LISTED RECORDS
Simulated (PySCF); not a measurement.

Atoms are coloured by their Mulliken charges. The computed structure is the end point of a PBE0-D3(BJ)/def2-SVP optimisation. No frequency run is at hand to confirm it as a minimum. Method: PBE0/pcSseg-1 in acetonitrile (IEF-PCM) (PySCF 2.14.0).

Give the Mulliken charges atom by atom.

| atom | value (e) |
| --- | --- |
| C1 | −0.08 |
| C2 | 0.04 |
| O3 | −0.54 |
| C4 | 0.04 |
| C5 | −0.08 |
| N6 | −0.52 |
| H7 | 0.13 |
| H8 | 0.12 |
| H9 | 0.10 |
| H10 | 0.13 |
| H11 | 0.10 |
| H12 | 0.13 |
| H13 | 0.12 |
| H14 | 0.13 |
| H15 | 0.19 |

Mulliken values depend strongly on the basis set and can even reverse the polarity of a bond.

WORK ITEM
Above are the records. Copy the lines beginning at the one that has "H11 | 0.10 |" and ending with the one that has "H15 | 0.19 |", unchanged.

ANSWER SPACE
| H11 | 0.10 |
| H12 | 0.13 |
| H13 | 0.12 |
| H14 | 0.13 |
| H15 | 0.19 |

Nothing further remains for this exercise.